+ + + + +

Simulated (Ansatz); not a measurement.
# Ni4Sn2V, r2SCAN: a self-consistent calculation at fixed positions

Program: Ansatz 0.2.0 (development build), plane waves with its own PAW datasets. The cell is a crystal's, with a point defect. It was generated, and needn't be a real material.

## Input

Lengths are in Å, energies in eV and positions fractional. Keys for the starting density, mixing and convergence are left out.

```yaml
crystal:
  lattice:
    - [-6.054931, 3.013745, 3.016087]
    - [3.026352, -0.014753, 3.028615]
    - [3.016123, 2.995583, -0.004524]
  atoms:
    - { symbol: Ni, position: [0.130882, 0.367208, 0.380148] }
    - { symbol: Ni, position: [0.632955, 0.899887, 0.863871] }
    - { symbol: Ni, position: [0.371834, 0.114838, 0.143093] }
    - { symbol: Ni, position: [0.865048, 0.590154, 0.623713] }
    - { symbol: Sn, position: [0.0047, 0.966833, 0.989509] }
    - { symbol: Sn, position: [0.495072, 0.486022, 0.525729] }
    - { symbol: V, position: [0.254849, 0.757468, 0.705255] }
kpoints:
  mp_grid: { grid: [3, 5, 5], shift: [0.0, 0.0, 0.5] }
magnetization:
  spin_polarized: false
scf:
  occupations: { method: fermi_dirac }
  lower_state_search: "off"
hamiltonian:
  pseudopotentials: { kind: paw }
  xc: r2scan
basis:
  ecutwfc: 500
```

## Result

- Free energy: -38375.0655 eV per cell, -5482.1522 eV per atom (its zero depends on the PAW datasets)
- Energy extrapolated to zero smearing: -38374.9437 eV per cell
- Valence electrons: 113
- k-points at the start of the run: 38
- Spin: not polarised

+ + + + +

- **ASSIGNMENT**: Every entry should be output again exactly as written.

- **EXERCISE RESULT**:
Simulated (Ansatz); not a measurement.
# Ni4Sn2V, r2SCAN: a self-consistent calculation at fixed positions

Program: Ansatz 0.2.0 (development build), plane waves with its own PAW datasets. The cell is a crystal's, with a point defect. It was generated, and needn't be a real material.

## Input

Lengths are in Å, energies in eV and positions fractional. Keys for the starting density, mixing and convergence are left out.

```yaml
crystal:
  lattice:
    - [-6.054931, 3.013745, 3.016087]
    - [3.026352, -0.014753, 3.028615]
    - [3.016123, 2.995583, -0.004524]
  atoms:
    - { symbol: Ni, position: [0.130882, 0.367208, 0.380148] }
    - { symbol: Ni, position: [0.632955, 0.899887, 0.863871] }
    - { symbol: Ni, position: [0.371834, 0.114838, 0.143093] }
    - { symbol: Ni, position: [0.865048, 0.590154, 0.623713] }
    - { symbol: Sn, position: [0.0047, 0.966833, 0.989509] }
    - { symbol: Sn, position: [0.495072, 0.486022, 0.525729] }
    - { symbol: V, position: [0.254849, 0.757468, 0.705255] }
kpoints:
  mp_grid: { grid: [3, 5, 5], shift: [0.0, 0.0, 0.5] }
magnetization:
  spin_polarized: false
scf:
  occupations: { method: fermi_dirac }
  lower_state_search: "off"
hamiltonian:
  pseudopotentials: { kind: paw }
  xc: r2scan
basis:
  ecutwfc: 500
```

## Result

- Free energy: -38375.0655 eV per cell, -5482.1522 eV per atom (its zero depends on the PAW datasets)
- Energy extrapolated to zero smearing: -38374.9437 eV per cell
- Valence electrons: 113
- k-points at the start of the run: 38
- Spin: not polarised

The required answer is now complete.